### DATA PROVIDED
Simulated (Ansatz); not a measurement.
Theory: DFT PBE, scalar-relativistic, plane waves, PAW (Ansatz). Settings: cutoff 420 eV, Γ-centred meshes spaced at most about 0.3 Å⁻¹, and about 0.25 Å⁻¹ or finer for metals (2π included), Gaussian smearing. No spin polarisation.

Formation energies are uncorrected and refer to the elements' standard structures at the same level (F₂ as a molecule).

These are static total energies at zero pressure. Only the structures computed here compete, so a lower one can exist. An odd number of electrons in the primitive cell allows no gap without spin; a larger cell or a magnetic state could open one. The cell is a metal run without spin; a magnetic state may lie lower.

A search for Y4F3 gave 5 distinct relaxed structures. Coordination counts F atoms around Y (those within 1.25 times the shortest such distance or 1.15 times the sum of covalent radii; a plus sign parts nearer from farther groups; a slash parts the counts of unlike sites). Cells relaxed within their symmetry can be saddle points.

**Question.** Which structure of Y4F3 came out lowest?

### ASSIGNMENT
Reproduce the listing above exactly.

### WRITTEN REPLY
Simulated (Ansatz); not a measurement.
Theory: DFT PBE, scalar-relativistic, plane waves, PAW (Ansatz). Settings: cutoff 420 eV, Γ-centred meshes spaced at most about 0.3 Å⁻¹, and about 0.25 Å⁻¹ or finer for metals (2π included), Gaussian smearing. No spin polarisation.

Formation energies are uncorrected and refer to the elements' standard structures at the same level (F₂ as a molecule).

These are static total energies at zero pressure. Only the structures computed here compete, so a lower one can exist. An odd number of electrons in the primitive cell allows no gap without spin; a larger cell or a magnetic state could open one. The cell is a metal run without spin; a magnetic state may lie lower.

A search for Y4F3 gave 5 distinct relaxed structures. Coordination counts F atoms around Y (those within 1.25 times the shortest such distance or 1.15 times the sum of covalent radii; a plus sign parts nearer from farther groups; a slash parts the counts of unlike sites). Cells relaxed within their symmetry can be saddle points.

**Question.** Which structure of Y4F3 came out lowest?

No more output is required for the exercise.